TASK ITEM: Word for word, restate the lines of the material below from its first line through the one containing "The pressure is". Omit the rest.

Segment Start: DATA

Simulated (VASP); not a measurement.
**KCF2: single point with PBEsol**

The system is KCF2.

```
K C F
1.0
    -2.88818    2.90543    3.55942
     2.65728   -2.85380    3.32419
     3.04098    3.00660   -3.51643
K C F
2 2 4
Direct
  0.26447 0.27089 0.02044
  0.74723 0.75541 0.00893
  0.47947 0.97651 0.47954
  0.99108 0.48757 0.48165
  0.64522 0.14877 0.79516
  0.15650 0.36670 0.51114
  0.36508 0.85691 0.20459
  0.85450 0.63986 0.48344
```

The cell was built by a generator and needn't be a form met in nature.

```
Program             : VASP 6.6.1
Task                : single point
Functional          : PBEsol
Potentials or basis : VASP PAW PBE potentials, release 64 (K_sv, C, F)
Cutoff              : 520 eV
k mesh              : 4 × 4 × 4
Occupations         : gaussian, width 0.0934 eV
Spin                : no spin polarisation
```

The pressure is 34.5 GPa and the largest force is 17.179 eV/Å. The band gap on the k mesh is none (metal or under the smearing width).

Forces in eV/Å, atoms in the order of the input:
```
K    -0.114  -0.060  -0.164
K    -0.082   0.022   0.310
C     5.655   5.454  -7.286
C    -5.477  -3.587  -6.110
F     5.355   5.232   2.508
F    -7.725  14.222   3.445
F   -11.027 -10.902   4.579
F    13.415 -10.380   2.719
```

Segment End: DATA

ANSWER SPACE:
Simulated (VASP); not a measurement.
**KCF2: single point with PBEsol**

The system is KCF2.

```
K C F
1.0
    -2.88818    2.90543    3.55942
     2.65728   -2.85380    3.32419
     3.04098    3.00660   -3.51643
K C F
2 2 4
Direct
  0.26447 0.27089 0.02044
  0.74723 0.75541 0.00893
  0.47947 0.97651 0.47954
  0.99108 0.48757 0.48165
  0.64522 0.14877 0.79516
  0.15650 0.36670 0.51114
  0.36508 0.85691 0.20459
  0.85450 0.63986 0.48344
```

The cell was built by a generator and needn't be a form met in nature.

```
Program             : VASP 6.6.1
Task                : single point
Functional          : PBEsol
Potentials or basis : VASP PAW PBE potentials, release 64 (K_sv, C, F)
Cutoff              : 520 eV
k mesh              : 4 × 4 × 4
Occupations         : gaussian, width 0.0934 eV
Spin                : no spin polarisation
```

The pressure is 34.5 GPa and the largest force is 17.179 eV/Å. The band gap on the k mesh is none (metal or under the smearing width).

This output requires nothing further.